» Dataset content
────────────────

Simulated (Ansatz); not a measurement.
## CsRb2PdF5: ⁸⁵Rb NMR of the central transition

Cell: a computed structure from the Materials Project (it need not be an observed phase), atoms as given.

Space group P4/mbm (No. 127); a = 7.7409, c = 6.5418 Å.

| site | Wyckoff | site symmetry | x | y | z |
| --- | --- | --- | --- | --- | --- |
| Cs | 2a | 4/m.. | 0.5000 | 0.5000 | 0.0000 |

────────────────

» Work instruction
Nothing in the records above may be left out; repeat them exactly.

» Answer box
Simulated (Ansatz); not a measurement.
## CsRb2PdF5: ⁸⁵Rb NMR of the central transition

Cell: a computed structure from the Materials Project (it need not be an observed phase), atoms as given.

Space group P4/mbm (No. 127); a = 7.7409, c = 6.5418 Å.

| site | Wyckoff | site symmetry | x | y | z |
| --- | --- | --- | --- | --- | --- |
| Cs | 2a | 4/m.. | 0.5000 | 0.5000 | 0.0000 |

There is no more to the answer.